- _WORK INSTRUCTION_: Copy the records below character for character.

□ □ □ □ □
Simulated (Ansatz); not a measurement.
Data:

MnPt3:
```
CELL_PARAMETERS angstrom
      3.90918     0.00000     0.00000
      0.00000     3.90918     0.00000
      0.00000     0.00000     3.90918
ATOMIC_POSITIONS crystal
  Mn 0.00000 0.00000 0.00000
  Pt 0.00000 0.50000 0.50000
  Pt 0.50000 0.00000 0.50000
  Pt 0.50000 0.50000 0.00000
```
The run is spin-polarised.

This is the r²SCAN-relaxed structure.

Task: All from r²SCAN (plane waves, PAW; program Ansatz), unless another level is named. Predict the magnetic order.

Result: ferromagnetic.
□ □ □ □ □

- _RESULT_:
Simulated (Ansatz); not a measurement.
Data:

MnPt3:
```
CELL_PARAMETERS angstrom
      3.90918     0.00000     0.00000
      0.00000     3.90918     0.00000
      0.00000     0.00000     3.90918
ATOMIC_POSITIONS crystal
  Mn 0.00000 0.00000 0.00000
  Pt 0.00000 0.50000 0.50000
  Pt 0.50000 0.00000 0.50000
  Pt 0.50000 0.50000 0.00000
```
The run is spin-polarised.

This is the r²SCAN-relaxed structure.

Task: All from r²SCAN (plane waves, PAW; program Ansatz), unless another level is named. Predict the magnetic order.

Result: ferromagnetic.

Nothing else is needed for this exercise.